**REQUIRED ACTION**
Reproduce the first line of the entries that follow and each later line, word for word, ending with the one containing "## Step 2: NMR".

**INFORMATION**
----------
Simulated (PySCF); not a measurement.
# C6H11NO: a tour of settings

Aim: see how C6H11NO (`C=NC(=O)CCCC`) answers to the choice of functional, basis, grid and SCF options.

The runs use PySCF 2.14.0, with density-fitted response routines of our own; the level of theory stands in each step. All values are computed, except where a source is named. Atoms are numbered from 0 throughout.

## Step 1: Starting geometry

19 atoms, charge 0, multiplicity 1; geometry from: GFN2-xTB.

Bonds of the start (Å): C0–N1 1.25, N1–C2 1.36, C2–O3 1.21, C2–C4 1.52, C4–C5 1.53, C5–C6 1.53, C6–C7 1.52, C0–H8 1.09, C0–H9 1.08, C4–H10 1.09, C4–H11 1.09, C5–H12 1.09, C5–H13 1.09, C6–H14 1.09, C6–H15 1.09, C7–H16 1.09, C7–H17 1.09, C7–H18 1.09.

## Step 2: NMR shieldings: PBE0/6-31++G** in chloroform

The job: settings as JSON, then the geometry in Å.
----------

**WORKED SOLUTION**
Simulated (PySCF); not a measurement.
# C6H11NO: a tour of settings

Aim: see how C6H11NO (`C=NC(=O)CCCC`) answers to the choice of functional, basis, grid and SCF options.

The runs use PySCF 2.14.0, with density-fitted response routines of our own; the level of theory stands in each step. All values are computed, except where a source is named. Atoms are numbered from 0 throughout.

## Step 1: Starting geometry

19 atoms, charge 0, multiplicity 1; geometry from: GFN2-xTB.

Bonds of the start (Å): C0–N1 1.25, N1–C2 1.36, C2–O3 1.21, C2–C4 1.52, C4–C5 1.53, C5–C6 1.53, C6–C7 1.52, C0–H8 1.09, C0–H9 1.08, C4–H10 1.09, C4–H11 1.09, C5–H12 1.09, C5–H13 1.09, C6–H14 1.09, C6–H15 1.09, C7–H16 1.09, C7–H17 1.09, C7–H18 1.09.

## Step 2: NMR shieldings: PBE0/6-31++G** in chloroform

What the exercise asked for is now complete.